▶ _Task item_: Repeat the listing below line for line, exactly as shown.

▶ _Data_:
.....

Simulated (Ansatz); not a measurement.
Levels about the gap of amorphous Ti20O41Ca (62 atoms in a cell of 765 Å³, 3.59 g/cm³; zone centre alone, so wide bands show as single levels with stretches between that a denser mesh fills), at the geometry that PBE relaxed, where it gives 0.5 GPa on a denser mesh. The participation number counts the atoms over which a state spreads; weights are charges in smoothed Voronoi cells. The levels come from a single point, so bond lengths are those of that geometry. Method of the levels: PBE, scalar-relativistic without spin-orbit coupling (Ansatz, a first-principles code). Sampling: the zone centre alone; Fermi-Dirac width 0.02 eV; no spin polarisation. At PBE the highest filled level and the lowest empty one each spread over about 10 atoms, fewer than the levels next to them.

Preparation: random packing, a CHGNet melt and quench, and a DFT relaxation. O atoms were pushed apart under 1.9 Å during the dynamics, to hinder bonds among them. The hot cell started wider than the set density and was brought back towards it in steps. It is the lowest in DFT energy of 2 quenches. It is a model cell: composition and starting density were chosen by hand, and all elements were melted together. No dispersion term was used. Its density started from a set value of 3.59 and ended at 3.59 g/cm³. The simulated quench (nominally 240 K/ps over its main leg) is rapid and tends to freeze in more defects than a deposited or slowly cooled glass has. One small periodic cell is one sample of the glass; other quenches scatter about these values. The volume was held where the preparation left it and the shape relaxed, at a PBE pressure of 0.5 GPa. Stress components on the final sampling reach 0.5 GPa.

.....

▶ _Exercise solution_:
Simulated (Ansatz); not a measurement.
Levels about the gap of amorphous Ti20O41Ca (62 atoms in a cell of 765 Å³, 3.59 g/cm³; zone centre alone, so wide bands show as single levels with stretches between that a denser mesh fills), at the geometry that PBE relaxed, where it gives 0.5 GPa on a denser mesh. The participation number counts the atoms over which a state spreads; weights are charges in smoothed Voronoi cells. The levels come from a single point, so bond lengths are those of that geometry. Method of the levels: PBE, scalar-relativistic without spin-orbit coupling (Ansatz, a first-principles code). Sampling: the zone centre alone; Fermi-Dirac width 0.02 eV; no spin polarisation. At PBE the highest filled level and the lowest empty one each spread over about 10 atoms, fewer than the levels next to them.

Preparation: random packing, a CHGNet melt and quench, and a DFT relaxation. O atoms were pushed apart under 1.9 Å during the dynamics, to hinder bonds among them. The hot cell started wider than the set density and was brought back towards it in steps. It is the lowest in DFT energy of 2 quenches. It is a model cell: composition and starting density were chosen by hand, and all elements were melted together. No dispersion term was used. Its density started from a set value of 3.59 and ended at 3.59 g/cm³. The simulated quench (nominally 240 K/ps over its main leg) is rapid and tends to freeze in more defects than a deposited or slowly cooled glass has. One small periodic cell is one sample of the glass; other quenches scatter about these values. The volume was held where the preparation left it and the shape relaxed, at a PBE pressure of 0.5 GPa. Stress components on the final sampling reach 0.5 GPa.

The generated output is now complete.